_Exercise_:
In the entries that follow, find the line containing "We look at the"; from there, copy every line exactly through the line containing "A: a slab of".

*** Opening Given records ***
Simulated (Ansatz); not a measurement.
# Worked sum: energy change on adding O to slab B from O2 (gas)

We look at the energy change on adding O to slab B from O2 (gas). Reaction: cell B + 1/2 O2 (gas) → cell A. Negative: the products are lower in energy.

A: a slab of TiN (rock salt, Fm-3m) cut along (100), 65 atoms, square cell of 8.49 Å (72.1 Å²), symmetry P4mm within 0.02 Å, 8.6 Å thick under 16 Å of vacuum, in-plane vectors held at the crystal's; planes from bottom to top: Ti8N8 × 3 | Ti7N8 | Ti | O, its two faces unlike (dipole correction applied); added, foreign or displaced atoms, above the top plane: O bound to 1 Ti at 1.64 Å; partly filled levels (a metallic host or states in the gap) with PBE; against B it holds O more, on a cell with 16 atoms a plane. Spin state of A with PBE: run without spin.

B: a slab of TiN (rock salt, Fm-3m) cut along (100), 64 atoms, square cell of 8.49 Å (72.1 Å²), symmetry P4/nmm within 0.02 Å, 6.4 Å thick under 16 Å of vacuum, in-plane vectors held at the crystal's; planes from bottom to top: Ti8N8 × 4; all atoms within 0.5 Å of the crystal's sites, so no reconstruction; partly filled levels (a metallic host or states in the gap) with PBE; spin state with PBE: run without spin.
*** Closing Given records ***

_Problem solution_:
We look at the energy change on adding O to slab B from O2 (gas). Reaction: cell B + 1/2 O2 (gas) → cell A. Negative: the products are lower in energy.

A: a slab of TiN (rock salt, Fm-3m) cut along (100), 65 atoms, square cell of 8.49 Å (72.1 Å²), symmetry P4mm within 0.02 Å, 8.6 Å thick under 16 Å of vacuum, in-plane vectors held at the crystal's; planes from bottom to top: Ti8N8 × 3 | Ti7N8 | Ti | O, its two faces unlike (dipole correction applied); added, foreign or displaced atoms, above the top plane: O bound to 1 Ti at 1.64 Å; partly filled levels (a metallic host or states in the gap) with PBE; against B it holds O more, on a cell with 16 atoms a plane. Spin state of A with PBE: run without spin.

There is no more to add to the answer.